Information provided.
· · · · · · ·
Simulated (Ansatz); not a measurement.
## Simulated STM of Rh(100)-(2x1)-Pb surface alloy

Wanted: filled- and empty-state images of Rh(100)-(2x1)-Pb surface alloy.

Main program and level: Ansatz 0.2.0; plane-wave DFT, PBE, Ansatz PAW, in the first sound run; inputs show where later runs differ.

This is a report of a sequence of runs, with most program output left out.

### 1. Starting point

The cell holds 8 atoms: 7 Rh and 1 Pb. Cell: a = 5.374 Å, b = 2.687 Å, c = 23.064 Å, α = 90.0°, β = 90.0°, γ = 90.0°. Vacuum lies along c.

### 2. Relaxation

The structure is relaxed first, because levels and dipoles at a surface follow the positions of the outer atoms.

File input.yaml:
· · · · · · ·

Work request. Please give the listing above one more time, exactly as it reads.

Exercise answer.
Simulated (Ansatz); not a measurement.
## Simulated STM of Rh(100)-(2x1)-Pb surface alloy

Wanted: filled- and empty-state images of Rh(100)-(2x1)-Pb surface alloy.

Main program and level: Ansatz 0.2.0; plane-wave DFT, PBE, Ansatz PAW, in the first sound run; inputs show where later runs differ.

This is a report of a sequence of runs, with most program output left out.

### 1. Starting point

The cell holds 8 atoms: 7 Rh and 1 Pb. Cell: a = 5.374 Å, b = 2.687 Å, c = 23.064 Å, α = 90.0°, β = 90.0°, γ = 90.0°. Vacuum lies along c.

### 2. Relaxation

The structure is relaxed first, because levels and dipoles at a surface follow the positions of the outer atoms.

File input.yaml:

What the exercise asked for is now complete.